* Extracted records
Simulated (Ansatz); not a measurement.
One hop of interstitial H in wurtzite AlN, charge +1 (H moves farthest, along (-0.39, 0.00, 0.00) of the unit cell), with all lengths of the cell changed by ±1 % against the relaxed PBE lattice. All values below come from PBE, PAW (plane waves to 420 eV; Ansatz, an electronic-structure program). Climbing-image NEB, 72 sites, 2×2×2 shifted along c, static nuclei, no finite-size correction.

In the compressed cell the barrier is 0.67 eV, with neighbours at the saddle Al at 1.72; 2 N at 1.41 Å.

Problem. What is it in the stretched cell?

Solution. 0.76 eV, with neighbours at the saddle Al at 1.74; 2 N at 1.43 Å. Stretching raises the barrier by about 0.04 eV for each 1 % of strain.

* Requirement
Write out every line from the records above, word for word.

* Expected answer
Simulated (Ansatz); not a measurement.
One hop of interstitial H in wurtzite AlN, charge +1 (H moves farthest, along (-0.39, 0.00, 0.00) of the unit cell), with all lengths of the cell changed by ±1 % against the relaxed PBE lattice. All values below come from PBE, PAW (plane waves to 420 eV; Ansatz, an electronic-structure program). Climbing-image NEB, 72 sites, 2×2×2 shifted along c, static nuclei, no finite-size correction.

In the compressed cell the barrier is 0.67 eV, with neighbours at the saddle Al at 1.72; 2 N at 1.41 Å.

Problem. What is it in the stretched cell?

Solution. 0.76 eV, with neighbours at the saddle Al at 1.74; 2 N at 1.43 Å. Stretching raises the barrier by about 0.04 eV for each 1 % of strain.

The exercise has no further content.